──────────

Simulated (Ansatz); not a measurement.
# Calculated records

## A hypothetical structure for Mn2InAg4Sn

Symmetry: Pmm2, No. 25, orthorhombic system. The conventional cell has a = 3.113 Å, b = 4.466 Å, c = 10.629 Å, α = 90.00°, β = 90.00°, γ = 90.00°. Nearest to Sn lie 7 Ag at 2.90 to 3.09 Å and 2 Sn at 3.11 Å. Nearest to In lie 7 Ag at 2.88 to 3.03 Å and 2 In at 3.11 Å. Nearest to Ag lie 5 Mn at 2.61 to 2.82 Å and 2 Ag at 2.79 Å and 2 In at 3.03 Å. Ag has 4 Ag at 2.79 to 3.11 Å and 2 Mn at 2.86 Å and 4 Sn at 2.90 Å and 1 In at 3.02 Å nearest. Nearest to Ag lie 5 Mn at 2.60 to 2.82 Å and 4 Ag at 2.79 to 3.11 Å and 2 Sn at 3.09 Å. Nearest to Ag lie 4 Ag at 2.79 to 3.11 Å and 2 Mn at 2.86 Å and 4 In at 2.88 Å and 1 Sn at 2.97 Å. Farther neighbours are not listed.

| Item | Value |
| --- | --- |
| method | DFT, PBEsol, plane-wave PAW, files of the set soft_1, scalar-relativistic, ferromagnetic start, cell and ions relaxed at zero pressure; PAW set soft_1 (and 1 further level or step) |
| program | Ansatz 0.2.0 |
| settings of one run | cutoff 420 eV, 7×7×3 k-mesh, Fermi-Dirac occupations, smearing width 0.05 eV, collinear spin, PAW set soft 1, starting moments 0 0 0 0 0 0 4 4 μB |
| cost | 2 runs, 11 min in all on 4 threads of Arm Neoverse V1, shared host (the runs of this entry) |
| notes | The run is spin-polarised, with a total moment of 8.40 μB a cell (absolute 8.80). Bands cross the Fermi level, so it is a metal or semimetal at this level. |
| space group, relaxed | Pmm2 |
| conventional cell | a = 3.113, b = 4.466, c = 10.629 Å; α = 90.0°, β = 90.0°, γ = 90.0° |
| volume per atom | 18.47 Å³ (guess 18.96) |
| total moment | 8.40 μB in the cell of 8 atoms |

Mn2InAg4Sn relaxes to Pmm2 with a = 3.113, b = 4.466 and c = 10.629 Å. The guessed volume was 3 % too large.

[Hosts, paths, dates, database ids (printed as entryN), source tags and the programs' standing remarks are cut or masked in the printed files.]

──────────

EXERCISE => Set down verbatim only the lines between the start of the data above and the line with "## A hypothetical structure for Mn2InAg4Sn", both boundaries included.

EXERCISE SOLUTION =>
Simulated (Ansatz); not a measurement.
# Calculated records

## A hypothetical structure for Mn2InAg4Sn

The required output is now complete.